>>>>

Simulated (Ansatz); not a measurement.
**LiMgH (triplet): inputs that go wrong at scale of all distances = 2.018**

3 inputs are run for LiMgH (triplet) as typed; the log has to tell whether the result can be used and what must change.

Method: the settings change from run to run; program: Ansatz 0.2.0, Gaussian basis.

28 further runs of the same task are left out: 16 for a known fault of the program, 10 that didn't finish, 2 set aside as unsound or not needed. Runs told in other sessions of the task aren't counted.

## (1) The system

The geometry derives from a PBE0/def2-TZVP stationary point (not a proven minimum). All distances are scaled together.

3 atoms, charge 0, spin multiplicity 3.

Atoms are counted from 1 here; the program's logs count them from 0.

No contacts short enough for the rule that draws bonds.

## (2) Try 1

<<<<

## Requirement
Transcribe every entry in the listing, word for word.

## Answer space
Simulated (Ansatz); not a measurement.
**LiMgH (triplet): inputs that go wrong at scale of all distances = 2.018**

3 inputs are run for LiMgH (triplet) as typed; the log has to tell whether the result can be used and what must change.

Method: the settings change from run to run; program: Ansatz 0.2.0, Gaussian basis.

28 further runs of the same task are left out: 16 for a known fault of the program, 10 that didn't finish, 2 set aside as unsound or not needed. Runs told in other sessions of the task aren't counted.

## (1) The system

The geometry derives from a PBE0/def2-TZVP stationary point (not a proven minimum). All distances are scaled together.

3 atoms, charge 0, spin multiplicity 3.

Atoms are counted from 1 here; the program's logs count them from 0.

No contacts short enough for the rule that draws bonds.

## (2) Try 1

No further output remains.